*DATA FOR REVIEW*.
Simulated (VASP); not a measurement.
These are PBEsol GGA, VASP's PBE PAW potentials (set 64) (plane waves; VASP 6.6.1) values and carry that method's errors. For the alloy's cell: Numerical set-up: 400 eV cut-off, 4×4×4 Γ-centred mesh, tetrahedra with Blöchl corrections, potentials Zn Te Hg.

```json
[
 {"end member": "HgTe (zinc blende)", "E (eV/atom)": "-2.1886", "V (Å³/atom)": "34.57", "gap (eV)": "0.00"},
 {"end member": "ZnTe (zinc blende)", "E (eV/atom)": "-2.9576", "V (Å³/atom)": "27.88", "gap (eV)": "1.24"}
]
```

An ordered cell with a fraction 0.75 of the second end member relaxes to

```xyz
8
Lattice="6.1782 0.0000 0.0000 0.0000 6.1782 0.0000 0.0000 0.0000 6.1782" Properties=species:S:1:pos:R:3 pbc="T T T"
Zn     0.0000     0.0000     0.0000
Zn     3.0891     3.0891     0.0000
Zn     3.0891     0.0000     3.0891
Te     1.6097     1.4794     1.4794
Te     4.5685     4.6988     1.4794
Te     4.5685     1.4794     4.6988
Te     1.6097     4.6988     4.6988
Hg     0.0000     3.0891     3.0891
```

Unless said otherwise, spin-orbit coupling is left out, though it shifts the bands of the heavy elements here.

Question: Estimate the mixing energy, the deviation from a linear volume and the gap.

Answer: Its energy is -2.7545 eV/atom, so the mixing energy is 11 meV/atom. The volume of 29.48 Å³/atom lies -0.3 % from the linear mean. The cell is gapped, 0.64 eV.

*ACTIVITY*.
Among the records above, a stretch begins at the line containing "An ordered cell" and ends at the line containing "Question: Estimate the". Restate that stretch word for word, and nothing else.

*RESULT*.
An ordered cell with a fraction 0.75 of the second end member relaxes to

```xyz
8
Lattice="6.1782 0.0000 0.0000 0.0000 6.1782 0.0000 0.0000 0.0000 6.1782" Properties=species:S:1:pos:R:3 pbc="T T T"
Zn     0.0000     0.0000     0.0000
Zn     3.0891     3.0891     0.0000
Zn     3.0891     0.0000     3.0891
Te     1.6097     1.4794     1.4794
Te     4.5685     4.6988     1.4794
Te     4.5685     1.4794     4.6988
Te     1.6097     4.6988     4.6988
Hg     0.0000     3.0891     3.0891
```

Unless said otherwise, spin-orbit coupling is left out, though it shifts the bands of the heavy elements here.

Question: Estimate the mixing energy, the deviation from a linear volume and the gap.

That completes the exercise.